» Requirement
Copy out the complete listing, word for word.

» Data extract
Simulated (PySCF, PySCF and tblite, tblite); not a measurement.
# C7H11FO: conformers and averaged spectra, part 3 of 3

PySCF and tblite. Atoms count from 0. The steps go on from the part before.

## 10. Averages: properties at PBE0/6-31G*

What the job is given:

» Solution
Simulated (PySCF, PySCF and tblite, tblite); not a measurement.
# C7H11FO: conformers and averaged spectra, part 3 of 3

PySCF and tblite. Atoms count from 0. The steps go on from the part before.

## 10. Averages: properties at PBE0/6-31G*

What the job is given:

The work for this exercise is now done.